**Data for analysis:**
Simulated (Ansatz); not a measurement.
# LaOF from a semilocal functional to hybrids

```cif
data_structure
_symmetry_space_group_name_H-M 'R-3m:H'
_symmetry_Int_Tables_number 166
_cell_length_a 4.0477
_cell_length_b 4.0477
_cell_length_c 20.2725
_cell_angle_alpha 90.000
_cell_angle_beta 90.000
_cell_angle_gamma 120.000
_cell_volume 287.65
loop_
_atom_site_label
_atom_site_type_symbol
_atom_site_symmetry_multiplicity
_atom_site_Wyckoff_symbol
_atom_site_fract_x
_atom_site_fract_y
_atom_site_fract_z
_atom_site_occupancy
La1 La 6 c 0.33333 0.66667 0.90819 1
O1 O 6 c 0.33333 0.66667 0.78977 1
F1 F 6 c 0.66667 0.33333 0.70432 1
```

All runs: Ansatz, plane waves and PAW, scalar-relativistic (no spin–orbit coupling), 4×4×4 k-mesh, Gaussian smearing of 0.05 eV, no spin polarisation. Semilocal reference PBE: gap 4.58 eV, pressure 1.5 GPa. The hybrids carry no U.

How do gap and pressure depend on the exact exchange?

**Task item:**
Transcribe all of the material exactly as it was written.

**Answer box:**
Simulated (Ansatz); not a measurement.
# LaOF from a semilocal functional to hybrids

```cif
data_structure
_symmetry_space_group_name_H-M 'R-3m:H'
_symmetry_Int_Tables_number 166
_cell_length_a 4.0477
_cell_length_b 4.0477
_cell_length_c 20.2725
_cell_angle_alpha 90.000
_cell_angle_beta 90.000
_cell_angle_gamma 120.000
_cell_volume 287.65
loop_
_atom_site_label
_atom_site_type_symbol
_atom_site_symmetry_multiplicity
_atom_site_Wyckoff_symbol
_atom_site_fract_x
_atom_site_fract_y
_atom_site_fract_z
_atom_site_occupancy
La1 La 6 c 0.33333 0.66667 0.90819 1
O1 O 6 c 0.33333 0.66667 0.78977 1
F1 F 6 c 0.66667 0.33333 0.70432 1
```

All runs: Ansatz, plane waves and PAW, scalar-relativistic (no spin–orbit coupling), 4×4×4 k-mesh, Gaussian smearing of 0.05 eV, no spin polarisation. Semilocal reference PBE: gap 4.58 eV, pressure 1.5 GPa. The hybrids carry no U.

How do gap and pressure depend on the exact exchange?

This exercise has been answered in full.